▸ **WORK INSTRUCTION**
Below are records to be repeated in full. Give them exactly.

(PROVIDED MATERIAL Opens)

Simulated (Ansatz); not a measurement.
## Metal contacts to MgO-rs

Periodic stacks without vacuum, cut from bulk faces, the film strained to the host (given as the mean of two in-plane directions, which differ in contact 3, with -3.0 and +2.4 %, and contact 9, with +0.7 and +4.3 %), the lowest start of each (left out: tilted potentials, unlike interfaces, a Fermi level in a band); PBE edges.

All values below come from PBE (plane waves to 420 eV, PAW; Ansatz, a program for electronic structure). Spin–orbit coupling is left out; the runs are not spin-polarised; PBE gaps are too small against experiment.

(PROVIDED MATERIAL Closes)

▸ **SOLUTION**
Simulated (Ansatz); not a measurement.
## Metal contacts to MgO-rs

Periodic stacks without vacuum, cut from bulk faces, the film strained to the host (given as the mean of two in-plane directions, which differ in contact 3, with -3.0 and +2.4 %, and contact 9, with +0.7 and +4.3 %), the lowest start of each (left out: tilted potentials, unlike interfaces, a Fermi level in a band); PBE edges.

All values below come from PBE (plane waves to 420 eV, PAW; Ansatz, a program for electronic structure). Spin–orbit coupling is left out; the runs are not spin-polarised; PBE gaps are too small against experiment.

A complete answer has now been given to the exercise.